→ **WORK TASK**: Among the entries below, please repeat exactly and only the lines from the line containing "U³⁴⁺ (Z = 92, 58" to the line containing "Read the plot.", both lines included.

**** MATERIAL SUPPLIED ****

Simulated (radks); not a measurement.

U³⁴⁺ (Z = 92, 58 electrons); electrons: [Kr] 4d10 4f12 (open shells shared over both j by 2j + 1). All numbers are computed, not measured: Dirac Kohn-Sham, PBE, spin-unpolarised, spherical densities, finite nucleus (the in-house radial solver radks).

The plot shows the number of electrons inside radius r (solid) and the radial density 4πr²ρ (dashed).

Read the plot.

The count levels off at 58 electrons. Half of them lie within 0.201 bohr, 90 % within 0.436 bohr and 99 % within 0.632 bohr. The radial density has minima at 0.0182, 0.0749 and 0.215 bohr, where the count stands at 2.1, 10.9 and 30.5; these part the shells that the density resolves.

****

→ **WRITTEN RESPONSE**:
U³⁴⁺ (Z = 92, 58 electrons); electrons: [Kr] 4d10 4f12 (open shells shared over both j by 2j + 1). All numbers are computed, not measured: Dirac Kohn-Sham, PBE, spin-unpolarised, spherical densities, finite nucleus (the in-house radial solver radks).

The plot shows the number of electrons inside radius r (solid) and the radial density 4πr²ρ (dashed).

Read the plot.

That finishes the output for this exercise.